(Data provided):
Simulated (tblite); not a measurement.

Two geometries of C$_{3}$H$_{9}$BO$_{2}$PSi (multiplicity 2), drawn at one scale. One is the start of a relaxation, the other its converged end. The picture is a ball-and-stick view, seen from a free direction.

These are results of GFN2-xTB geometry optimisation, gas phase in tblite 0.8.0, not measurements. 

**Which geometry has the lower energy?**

(Assigned task):
The lines to copy run from the start of the records above through the line holding "These are results"; give them exactly, both ends included, and nothing else.

(Task answer):
Simulated (tblite); not a measurement.

Two geometries of C$_{3}$H$_{9}$BO$_{2}$PSi (multiplicity 2), drawn at one scale. One is the start of a relaxation, the other its converged end. The picture is a ball-and-stick view, seen from a free direction.

These are results of GFN2-xTB geometry optimisation, gas phase in tblite 0.8.0, not measurements. 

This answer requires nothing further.